Work task:
Repeat the records below exactly, beginning at the first line and finishing with the line that contains "Y atoms on one".

Given data:
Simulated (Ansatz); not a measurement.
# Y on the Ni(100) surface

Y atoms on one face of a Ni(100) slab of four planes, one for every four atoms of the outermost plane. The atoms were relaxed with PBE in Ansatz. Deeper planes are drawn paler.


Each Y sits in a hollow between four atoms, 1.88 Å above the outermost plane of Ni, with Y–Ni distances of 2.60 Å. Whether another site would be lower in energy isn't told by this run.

Worked solution:
Simulated (Ansatz); not a measurement.
# Y on the Ni(100) surface

Y atoms on one face of a Ni(100) slab of four planes, one for every four atoms of the outermost plane. The atoms were relaxed with PBE in Ansatz. Deeper planes are drawn paler.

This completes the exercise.